#### Work order:
Could you set down exactly the lines of the data below, starting at the one that holds "# CH₆BClSn, SMILES" and ending at the one that holds "Program: the Ansatz", both included, and only those?

#### Records supplied:
Segment Open

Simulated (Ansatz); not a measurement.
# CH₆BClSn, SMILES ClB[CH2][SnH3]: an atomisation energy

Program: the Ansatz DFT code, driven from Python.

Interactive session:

Segment Closed

#### Response box:
# CH₆BClSn, SMILES ClB[CH2][SnH3]: an atomisation energy

Program: the Ansatz DFT code, driven from Python.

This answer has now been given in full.